-- -- --

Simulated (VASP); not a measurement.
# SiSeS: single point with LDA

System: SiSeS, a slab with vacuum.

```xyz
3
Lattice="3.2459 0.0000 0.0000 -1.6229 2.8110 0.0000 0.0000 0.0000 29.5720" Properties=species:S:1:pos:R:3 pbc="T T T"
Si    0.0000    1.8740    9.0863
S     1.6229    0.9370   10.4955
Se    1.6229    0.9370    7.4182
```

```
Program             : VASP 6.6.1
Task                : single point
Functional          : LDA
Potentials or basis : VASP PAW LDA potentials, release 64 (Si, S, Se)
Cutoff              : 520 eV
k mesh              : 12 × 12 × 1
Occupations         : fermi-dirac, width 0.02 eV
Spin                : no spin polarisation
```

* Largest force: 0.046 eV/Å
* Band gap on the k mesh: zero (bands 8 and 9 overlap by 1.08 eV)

-- -- --

Return an exact copy of the listing.

**Task response:**
Simulated (VASP); not a measurement.
# SiSeS: single point with LDA

System: SiSeS, a slab with vacuum.

```xyz
3
Lattice="3.2459 0.0000 0.0000 -1.6229 2.8110 0.0000 0.0000 0.0000 29.5720" Properties=species:S:1:pos:R:3 pbc="T T T"
Si    0.0000    1.8740    9.0863
S     1.6229    0.9370   10.4955
Se    1.6229    0.9370    7.4182
```

```
Program             : VASP 6.6.1
Task                : single point
Functional          : LDA
Potentials or basis : VASP PAW LDA potentials, release 64 (Si, S, Se)
Cutoff              : 520 eV
k mesh              : 12 × 12 × 1
Occupations         : fermi-dirac, width 0.02 eV
Spin                : no spin polarisation
```

* Largest force: 0.046 eV/Å
* Band gap on the k mesh: zero (bands 8 and 9 overlap by 1.08 eV)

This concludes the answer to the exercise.